_The data_.
──────

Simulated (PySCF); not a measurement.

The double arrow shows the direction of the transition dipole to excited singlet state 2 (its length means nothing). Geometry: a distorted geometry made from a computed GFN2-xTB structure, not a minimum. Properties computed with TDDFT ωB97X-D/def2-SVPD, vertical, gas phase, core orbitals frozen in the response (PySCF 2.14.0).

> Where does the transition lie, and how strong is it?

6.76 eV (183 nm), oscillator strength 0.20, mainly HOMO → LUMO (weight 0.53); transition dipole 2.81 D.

──────

_Work item_. Copy out the listing above, line by line and exactly, from its first line to the line holding "strong is it?", inclusive.

_Task response_.
Simulated (PySCF); not a measurement.

The double arrow shows the direction of the transition dipole to excited singlet state 2 (its length means nothing). Geometry: a distorted geometry made from a computed GFN2-xTB structure, not a minimum. Properties computed with TDDFT ωB97X-D/def2-SVPD, vertical, gas phase, core orbitals frozen in the response (PySCF 2.14.0).

> Where does the transition lie, and how strong is it?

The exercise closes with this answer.